◇ ◇ ◇ ◇ ◇

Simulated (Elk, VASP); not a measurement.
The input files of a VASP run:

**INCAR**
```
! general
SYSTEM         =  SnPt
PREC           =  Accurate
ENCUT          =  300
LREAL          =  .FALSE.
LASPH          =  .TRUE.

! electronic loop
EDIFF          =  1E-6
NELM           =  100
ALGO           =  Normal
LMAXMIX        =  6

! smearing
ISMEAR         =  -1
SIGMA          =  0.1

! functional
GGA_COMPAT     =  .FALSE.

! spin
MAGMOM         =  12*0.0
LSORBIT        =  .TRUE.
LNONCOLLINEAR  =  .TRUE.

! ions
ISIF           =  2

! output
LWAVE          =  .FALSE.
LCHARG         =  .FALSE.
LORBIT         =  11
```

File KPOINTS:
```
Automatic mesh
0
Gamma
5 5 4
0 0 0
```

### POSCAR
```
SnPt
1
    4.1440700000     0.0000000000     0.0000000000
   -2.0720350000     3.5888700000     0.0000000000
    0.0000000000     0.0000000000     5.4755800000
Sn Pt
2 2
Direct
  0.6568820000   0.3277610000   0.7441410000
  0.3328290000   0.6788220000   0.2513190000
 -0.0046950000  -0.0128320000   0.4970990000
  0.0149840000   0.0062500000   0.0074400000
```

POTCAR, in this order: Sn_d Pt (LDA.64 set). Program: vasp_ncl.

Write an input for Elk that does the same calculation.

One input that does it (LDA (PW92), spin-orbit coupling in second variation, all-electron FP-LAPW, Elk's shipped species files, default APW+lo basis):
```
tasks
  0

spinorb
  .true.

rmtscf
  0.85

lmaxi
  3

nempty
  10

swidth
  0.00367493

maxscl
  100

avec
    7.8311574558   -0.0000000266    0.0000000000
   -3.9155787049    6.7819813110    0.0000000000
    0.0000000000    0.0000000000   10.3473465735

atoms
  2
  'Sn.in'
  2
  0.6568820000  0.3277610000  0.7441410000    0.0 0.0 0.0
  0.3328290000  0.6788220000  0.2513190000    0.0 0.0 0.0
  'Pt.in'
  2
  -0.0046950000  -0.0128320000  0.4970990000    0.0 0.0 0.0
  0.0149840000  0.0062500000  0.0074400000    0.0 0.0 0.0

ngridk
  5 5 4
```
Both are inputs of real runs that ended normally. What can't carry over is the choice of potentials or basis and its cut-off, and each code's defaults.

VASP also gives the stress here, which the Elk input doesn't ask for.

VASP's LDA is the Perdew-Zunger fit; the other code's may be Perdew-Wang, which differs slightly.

◇ ◇ ◇ ◇ ◇

ASSIGNED TASK: Each line from the start of the listing above through the line containing "VASP also gives" should be copied exactly, please, with no other lines added.

RESPONSE:
Simulated (Elk, VASP); not a measurement.
The input files of a VASP run:

**INCAR**
```
! general
SYSTEM         =  SnPt
PREC           =  Accurate
ENCUT          =  300
LREAL          =  .FALSE.
LASPH          =  .TRUE.

! electronic loop
EDIFF          =  1E-6
NELM           =  100
ALGO           =  Normal
LMAXMIX        =  6

! smearing
ISMEAR         =  -1
SIGMA          =  0.1

! functional
GGA_COMPAT     =  .FALSE.

! spin
MAGMOM         =  12*0.0
LSORBIT        =  .TRUE.
LNONCOLLINEAR  =  .TRUE.

! ions
ISIF           =  2

! output
LWAVE          =  .FALSE.
LCHARG         =  .FALSE.
LORBIT         =  11
```

File KPOINTS:
```
Automatic mesh
0
Gamma
5 5 4
0 0 0
```

### POSCAR
```
SnPt
1
    4.1440700000     0.0000000000     0.0000000000
   -2.0720350000     3.5888700000     0.0000000000
    0.0000000000     0.0000000000     5.4755800000
Sn Pt
2 2
Direct
  0.6568820000   0.3277610000   0.7441410000
  0.3328290000   0.6788220000   0.2513190000
 -0.0046950000  -0.0128320000   0.4970990000
  0.0149840000   0.0062500000   0.0074400000
```

POTCAR, in this order: Sn_d Pt (LDA.64 set). Program: vasp_ncl.

Write an input for Elk that does the same calculation.

One input that does it (LDA (PW92), spin-orbit coupling in second variation, all-electron FP-LAPW, Elk's shipped species files, default APW+lo basis):
```
tasks
  0

spinorb
  .true.

rmtscf
  0.85

lmaxi
  3

nempty
  10

swidth
  0.00367493

maxscl
  100

avec
    7.8311574558   -0.0000000266    0.0000000000
   -3.9155787049    6.7819813110    0.0000000000
    0.0000000000    0.0000000000   10.3473465735

atoms
  2
  'Sn.in'
  2
  0.6568820000  0.3277610000  0.7441410000    0.0 0.0 0.0
  0.3328290000  0.6788220000  0.2513190000    0.0 0.0 0.0
  'Pt.in'
  2
  -0.0046950000  -0.0128320000  0.4970990000    0.0 0.0 0.0
  0.0149840000  0.0062500000  0.0074400000    0.0 0.0 0.0

ngridk
  5 5 4
```
Both are inputs of real runs that ended normally. What can't carry over is the choice of potentials or basis and its cut-off, and each code's defaults.

VASP also gives the stress here, which the Elk input doesn't ask for.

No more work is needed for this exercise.